________________
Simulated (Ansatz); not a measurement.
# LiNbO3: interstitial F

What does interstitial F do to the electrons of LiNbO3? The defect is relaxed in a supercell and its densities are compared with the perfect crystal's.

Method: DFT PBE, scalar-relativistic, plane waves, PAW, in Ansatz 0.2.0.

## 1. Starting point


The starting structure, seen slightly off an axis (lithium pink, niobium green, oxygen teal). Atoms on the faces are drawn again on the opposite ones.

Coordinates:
________________

Could you retype the whole listing above without altering a word?

Simulated (Ansatz); not a measurement.
# LiNbO3: interstitial F

What does interstitial F do to the electrons of LiNbO3? The defect is relaxed in a supercell and its densities are compared with the perfect crystal's.

Method: DFT PBE, scalar-relativistic, plane waves, PAW, in Ansatz 0.2.0.

## 1. Starting point


The starting structure, seen slightly off an axis (lithium pink, niobium green, oxygen teal). Atoms on the faces are drawn again on the opposite ones.

Coordinates:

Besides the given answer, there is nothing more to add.